# Source material
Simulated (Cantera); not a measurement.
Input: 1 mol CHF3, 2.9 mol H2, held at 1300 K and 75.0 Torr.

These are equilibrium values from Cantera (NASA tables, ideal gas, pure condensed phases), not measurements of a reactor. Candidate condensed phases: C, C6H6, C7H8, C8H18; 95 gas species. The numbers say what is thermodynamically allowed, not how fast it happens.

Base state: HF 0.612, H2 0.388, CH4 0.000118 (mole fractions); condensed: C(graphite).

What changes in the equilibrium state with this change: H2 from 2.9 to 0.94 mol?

# Brief
Retype all of the records above, keeping them identical.

# Answer space
Simulated (Cantera); not a measurement.
Input: 1 mol CHF3, 2.9 mol H2, held at 1300 K and 75.0 Torr.

These are equilibrium values from Cantera (NASA tables, ideal gas, pure condensed phases), not measurements of a reactor. Candidate condensed phases: C, C6H6, C7H8, C8H18; 95 gas species. The numbers say what is thermodynamically allowed, not how fast it happens.

Base state: HF 0.612, H2 0.388, CH4 0.000118 (mole fractions); condensed: C(graphite).

What changes in the equilibrium state with this change: H2 from 2.9 to 0.94 mol?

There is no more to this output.